Until you reach the line containing "The pressure is", reproduce each line of the listing exactly, please, and include that line as well.

------------

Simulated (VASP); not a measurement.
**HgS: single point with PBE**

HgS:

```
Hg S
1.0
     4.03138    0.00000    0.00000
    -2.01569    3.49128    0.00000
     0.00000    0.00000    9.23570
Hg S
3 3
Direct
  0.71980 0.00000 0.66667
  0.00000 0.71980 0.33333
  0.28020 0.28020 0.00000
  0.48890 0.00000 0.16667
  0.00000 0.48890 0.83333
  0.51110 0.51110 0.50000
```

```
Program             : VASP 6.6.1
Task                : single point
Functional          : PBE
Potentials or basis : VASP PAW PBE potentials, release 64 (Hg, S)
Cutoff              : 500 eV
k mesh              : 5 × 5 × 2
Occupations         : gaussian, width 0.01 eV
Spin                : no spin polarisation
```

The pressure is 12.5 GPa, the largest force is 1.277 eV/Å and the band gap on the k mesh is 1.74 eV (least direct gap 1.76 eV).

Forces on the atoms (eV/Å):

------------

* _RESULT_
Simulated (VASP); not a measurement.
**HgS: single point with PBE**

HgS:

```
Hg S
1.0
     4.03138    0.00000    0.00000
    -2.01569    3.49128    0.00000
     0.00000    0.00000    9.23570
Hg S
3 3
Direct
  0.71980 0.00000 0.66667
  0.00000 0.71980 0.33333
  0.28020 0.28020 0.00000
  0.48890 0.00000 0.16667
  0.00000 0.48890 0.83333
  0.51110 0.51110 0.50000
```

```
Program             : VASP 6.6.1
Task                : single point
Functional          : PBE
Potentials or basis : VASP PAW PBE potentials, release 64 (Hg, S)
Cutoff              : 500 eV
k mesh              : 5 × 5 × 2
Occupations         : gaussian, width 0.01 eV
Spin                : no spin polarisation
```

The pressure is 12.5 GPa, the largest force is 1.277 eV/Å and the band gap on the k mesh is 1.74 eV (least direct gap 1.76 eV).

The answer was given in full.